### EXERCISE
Transcribe the whole listing exactly.

Start of Block

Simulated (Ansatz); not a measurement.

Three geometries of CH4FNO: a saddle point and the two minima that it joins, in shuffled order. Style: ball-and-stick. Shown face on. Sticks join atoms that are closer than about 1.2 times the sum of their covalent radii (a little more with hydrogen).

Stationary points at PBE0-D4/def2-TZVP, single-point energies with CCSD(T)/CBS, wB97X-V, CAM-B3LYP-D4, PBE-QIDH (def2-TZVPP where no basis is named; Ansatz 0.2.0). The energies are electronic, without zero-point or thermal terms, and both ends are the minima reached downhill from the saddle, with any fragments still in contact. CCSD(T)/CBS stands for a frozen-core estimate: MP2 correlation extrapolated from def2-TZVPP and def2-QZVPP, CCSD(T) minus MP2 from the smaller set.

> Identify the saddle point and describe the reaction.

End of Block

### EXERCISE ANSWER
Simulated (Ansatz); not a measurement.

Three geometries of CH4FNO: a saddle point and the two minima that it joins, in shuffled order. Style: ball-and-stick. Shown face on. Sticks join atoms that are closer than about 1.2 times the sum of their covalent radii (a little more with hydrogen).

Stationary points at PBE0-D4/def2-TZVP, single-point energies with CCSD(T)/CBS, wB97X-V, CAM-B3LYP-D4, PBE-QIDH (def2-TZVPP where no basis is named; Ansatz 0.2.0). The energies are electronic, without zero-point or thermal terms, and both ends are the minima reached downhill from the saddle, with any fragments still in contact. CCSD(T)/CBS stands for a frozen-core estimate: MP2 correlation extrapolated from def2-TZVPP and def2-QZVPP, CCSD(T) minus MP2 from the smaller set.

> Identify the saddle point and describe the reaction.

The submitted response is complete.